======

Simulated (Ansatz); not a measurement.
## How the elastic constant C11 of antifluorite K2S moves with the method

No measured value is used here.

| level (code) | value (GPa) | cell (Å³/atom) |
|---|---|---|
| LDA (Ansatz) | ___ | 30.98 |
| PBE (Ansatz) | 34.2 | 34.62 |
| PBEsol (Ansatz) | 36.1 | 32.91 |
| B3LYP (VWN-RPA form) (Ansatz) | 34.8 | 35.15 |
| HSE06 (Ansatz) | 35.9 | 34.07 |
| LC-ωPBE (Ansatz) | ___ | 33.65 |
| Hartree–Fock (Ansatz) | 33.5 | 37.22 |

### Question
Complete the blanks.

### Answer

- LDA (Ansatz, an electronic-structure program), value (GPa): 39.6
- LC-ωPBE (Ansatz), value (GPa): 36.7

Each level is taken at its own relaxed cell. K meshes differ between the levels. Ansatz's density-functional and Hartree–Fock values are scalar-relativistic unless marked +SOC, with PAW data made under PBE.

======

Look above for the line with "(Ansatz) | ___ | 33.65 |" and the line with "- LC-ωPBE (Ansatz), value (GPa): 36.7". Retype those two lines and every line between them exactly, adding nothing.

| LC-ωPBE (Ansatz) | ___ | 33.65 |
| Hartree–Fock (Ansatz) | 33.5 | 37.22 |

### Question
Complete the blanks.

### Answer

- LDA (Ansatz, an electronic-structure program), value (GPa): 39.6
- LC-ωPBE (Ansatz), value (GPa): 36.7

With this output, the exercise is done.